(Available data Opens)

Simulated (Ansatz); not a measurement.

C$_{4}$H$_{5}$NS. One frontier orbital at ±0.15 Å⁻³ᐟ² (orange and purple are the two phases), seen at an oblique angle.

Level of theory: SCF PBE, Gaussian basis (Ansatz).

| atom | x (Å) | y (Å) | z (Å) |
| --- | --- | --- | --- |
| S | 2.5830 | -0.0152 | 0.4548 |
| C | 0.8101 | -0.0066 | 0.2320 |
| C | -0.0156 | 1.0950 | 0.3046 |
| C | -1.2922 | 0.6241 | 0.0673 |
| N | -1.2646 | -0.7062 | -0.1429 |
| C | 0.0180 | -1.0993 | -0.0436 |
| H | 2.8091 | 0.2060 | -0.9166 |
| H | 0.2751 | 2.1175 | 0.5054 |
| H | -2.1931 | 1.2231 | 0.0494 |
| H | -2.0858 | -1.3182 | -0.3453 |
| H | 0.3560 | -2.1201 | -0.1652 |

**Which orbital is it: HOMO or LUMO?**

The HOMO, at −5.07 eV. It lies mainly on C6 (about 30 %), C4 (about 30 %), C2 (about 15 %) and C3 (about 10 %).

(Available data Closes)

» **Work item**: Go through the records and output them all, word for word.

» **Reply**:
Simulated (Ansatz); not a measurement.

C$_{4}$H$_{5}$NS. One frontier orbital at ±0.15 Å⁻³ᐟ² (orange and purple are the two phases), seen at an oblique angle.

Level of theory: SCF PBE, Gaussian basis (Ansatz).

| atom | x (Å) | y (Å) | z (Å) |
| --- | --- | --- | --- |
| S | 2.5830 | -0.0152 | 0.4548 |
| C | 0.8101 | -0.0066 | 0.2320 |
| C | -0.0156 | 1.0950 | 0.3046 |
| C | -1.2922 | 0.6241 | 0.0673 |
| N | -1.2646 | -0.7062 | -0.1429 |
| C | 0.0180 | -1.0993 | -0.0436 |
| H | 2.8091 | 0.2060 | -0.9166 |
| H | 0.2751 | 2.1175 | 0.5054 |
| H | -2.1931 | 1.2231 | 0.0494 |
| H | -2.0858 | -1.3182 | -0.3453 |
| H | 0.3560 | -2.1201 | -0.1652 |

**Which orbital is it: HOMO or LUMO?**

The HOMO, at −5.07 eV. It lies mainly on C6 (about 30 %), C4 (about 30 %), C2 (about 15 %) and C3 (about 10 %).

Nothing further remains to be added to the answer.